========================================

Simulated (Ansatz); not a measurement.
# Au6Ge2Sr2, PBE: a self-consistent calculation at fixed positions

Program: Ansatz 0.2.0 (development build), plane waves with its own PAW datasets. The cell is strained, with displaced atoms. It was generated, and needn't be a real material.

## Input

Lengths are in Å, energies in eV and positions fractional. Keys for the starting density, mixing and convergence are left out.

========================================

- TASK ITEM:
Output the entire set of records exactly as shown.

- RESPONSE BOX:
Simulated (Ansatz); not a measurement.
# Au6Ge2Sr2, PBE: a self-consistent calculation at fixed positions

Program: Ansatz 0.2.0 (development build), plane waves with its own PAW datasets. The cell is strained, with displaced atoms. It was generated, and needn't be a real material.

## Input

Lengths are in Å, energies in eV and positions fractional. Keys for the starting density, mixing and convergence are left out.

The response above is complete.